Source material:
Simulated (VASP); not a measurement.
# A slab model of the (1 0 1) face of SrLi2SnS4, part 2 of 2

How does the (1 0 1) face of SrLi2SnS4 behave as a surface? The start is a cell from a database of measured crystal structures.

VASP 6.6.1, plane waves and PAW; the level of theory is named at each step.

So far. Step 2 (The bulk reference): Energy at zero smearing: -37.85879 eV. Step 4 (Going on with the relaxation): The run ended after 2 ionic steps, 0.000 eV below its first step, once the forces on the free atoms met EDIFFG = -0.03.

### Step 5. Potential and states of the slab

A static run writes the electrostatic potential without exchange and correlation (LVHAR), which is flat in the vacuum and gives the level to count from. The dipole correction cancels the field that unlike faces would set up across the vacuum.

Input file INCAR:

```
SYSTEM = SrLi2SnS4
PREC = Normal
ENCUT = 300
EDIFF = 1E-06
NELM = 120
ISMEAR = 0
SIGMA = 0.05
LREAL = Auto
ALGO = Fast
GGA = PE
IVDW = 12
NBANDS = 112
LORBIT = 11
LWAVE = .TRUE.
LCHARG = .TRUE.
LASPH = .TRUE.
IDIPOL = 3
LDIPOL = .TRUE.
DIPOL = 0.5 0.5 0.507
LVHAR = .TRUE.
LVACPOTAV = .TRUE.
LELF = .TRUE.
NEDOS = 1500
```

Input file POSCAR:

Activity: Transcribe the lines from the first line of the records through the line that contains "### Step 5. Potential and states of the slab", both included, and add nothing else.

Response:
Simulated (VASP); not a measurement.
# A slab model of the (1 0 1) face of SrLi2SnS4, part 2 of 2

How does the (1 0 1) face of SrLi2SnS4 behave as a surface? The start is a cell from a database of measured crystal structures.

VASP 6.6.1, plane waves and PAW; the level of theory is named at each step.

So far. Step 2 (The bulk reference): Energy at zero smearing: -37.85879 eV. Step 4 (Going on with the relaxation): The run ended after 2 ionic steps, 0.000 eV below its first step, once the forces on the free atoms met EDIFFG = -0.03.

### Step 5. Potential and states of the slab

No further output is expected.